Assigned task - Restate the opening lines of the material below word for word, stopping after the line that contains "Question: Which formula does it have?".

════

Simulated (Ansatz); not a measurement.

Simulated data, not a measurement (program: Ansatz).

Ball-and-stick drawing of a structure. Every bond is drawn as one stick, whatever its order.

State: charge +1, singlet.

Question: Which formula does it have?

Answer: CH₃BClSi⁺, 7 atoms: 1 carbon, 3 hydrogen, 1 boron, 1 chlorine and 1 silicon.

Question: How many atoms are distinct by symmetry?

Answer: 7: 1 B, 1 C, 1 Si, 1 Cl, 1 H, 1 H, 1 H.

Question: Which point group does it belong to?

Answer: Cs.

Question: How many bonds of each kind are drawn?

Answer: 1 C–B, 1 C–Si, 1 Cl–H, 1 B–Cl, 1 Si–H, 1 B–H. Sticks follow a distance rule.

════

Exercise answer -
Simulated (Ansatz); not a measurement.

Simulated data, not a measurement (program: Ansatz).

Ball-and-stick drawing of a structure. Every bond is drawn as one stick, whatever its order.

State: charge +1, singlet.

Question: Which formula does it have?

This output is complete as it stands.